Record excerpts Block Start

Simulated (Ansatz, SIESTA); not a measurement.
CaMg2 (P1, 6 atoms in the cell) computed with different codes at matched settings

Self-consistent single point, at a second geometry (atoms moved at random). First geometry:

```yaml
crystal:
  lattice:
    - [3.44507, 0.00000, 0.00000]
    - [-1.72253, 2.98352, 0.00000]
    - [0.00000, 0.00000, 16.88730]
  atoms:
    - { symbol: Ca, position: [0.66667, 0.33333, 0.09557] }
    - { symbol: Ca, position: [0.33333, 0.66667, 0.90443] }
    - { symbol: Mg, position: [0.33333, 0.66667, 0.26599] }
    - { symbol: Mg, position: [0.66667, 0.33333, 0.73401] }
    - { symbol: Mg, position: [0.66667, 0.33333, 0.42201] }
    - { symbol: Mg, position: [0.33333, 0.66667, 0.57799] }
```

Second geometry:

Record excerpts Block End

- [Work instruction]:
Each record above should be repeated exactly as it appears.

- [Written reply]:
Simulated (Ansatz, SIESTA); not a measurement.
CaMg2 (P1, 6 atoms in the cell) computed with different codes at matched settings

Self-consistent single point, at a second geometry (atoms moved at random). First geometry:

```yaml
crystal:
  lattice:
    - [3.44507, 0.00000, 0.00000]
    - [-1.72253, 2.98352, 0.00000]
    - [0.00000, 0.00000, 16.88730]
  atoms:
    - { symbol: Ca, position: [0.66667, 0.33333, 0.09557] }
    - { symbol: Ca, position: [0.33333, 0.66667, 0.90443] }
    - { symbol: Mg, position: [0.33333, 0.66667, 0.26599] }
    - { symbol: Mg, position: [0.66667, 0.33333, 0.73401] }
    - { symbol: Mg, position: [0.66667, 0.33333, 0.42201] }
    - { symbol: Mg, position: [0.33333, 0.66667, 0.57799] }
```

Second geometry:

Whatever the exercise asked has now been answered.